* **BRIEF**: Exactly as written, copy the lines that run from the start of the data below to the line containing "## Step 1: Starting point", both ends included.

═══

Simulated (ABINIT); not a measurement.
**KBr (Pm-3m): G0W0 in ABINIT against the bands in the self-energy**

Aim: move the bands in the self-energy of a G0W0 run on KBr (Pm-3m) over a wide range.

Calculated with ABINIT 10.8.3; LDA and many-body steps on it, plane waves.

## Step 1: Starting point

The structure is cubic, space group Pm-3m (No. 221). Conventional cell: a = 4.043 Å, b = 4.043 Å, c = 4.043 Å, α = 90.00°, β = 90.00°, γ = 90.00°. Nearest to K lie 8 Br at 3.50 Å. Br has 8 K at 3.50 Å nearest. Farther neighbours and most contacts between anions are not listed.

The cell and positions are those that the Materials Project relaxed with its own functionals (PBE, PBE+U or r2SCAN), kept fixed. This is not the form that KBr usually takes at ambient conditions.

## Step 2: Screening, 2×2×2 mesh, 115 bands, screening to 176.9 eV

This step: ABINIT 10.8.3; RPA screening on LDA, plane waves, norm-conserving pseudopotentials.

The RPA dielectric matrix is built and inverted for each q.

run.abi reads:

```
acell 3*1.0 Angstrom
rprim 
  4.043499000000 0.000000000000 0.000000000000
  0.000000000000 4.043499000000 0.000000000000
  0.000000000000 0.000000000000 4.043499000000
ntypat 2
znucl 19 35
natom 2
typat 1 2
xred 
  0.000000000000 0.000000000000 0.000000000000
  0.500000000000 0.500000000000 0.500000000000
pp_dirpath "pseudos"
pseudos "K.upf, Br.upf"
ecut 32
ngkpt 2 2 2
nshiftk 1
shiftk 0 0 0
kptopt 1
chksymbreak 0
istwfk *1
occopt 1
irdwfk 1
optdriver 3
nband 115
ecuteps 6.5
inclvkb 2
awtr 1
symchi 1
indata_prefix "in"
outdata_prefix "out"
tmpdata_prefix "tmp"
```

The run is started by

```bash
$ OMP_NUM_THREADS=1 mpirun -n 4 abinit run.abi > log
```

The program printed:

═══

* **EXPECTED ANSWER**:
Simulated (ABINIT); not a measurement.
**KBr (Pm-3m): G0W0 in ABINIT against the bands in the self-energy**

Aim: move the bands in the self-energy of a G0W0 run on KBr (Pm-3m) over a wide range.

Calculated with ABINIT 10.8.3; LDA and many-body steps on it, plane waves.

## Step 1: Starting point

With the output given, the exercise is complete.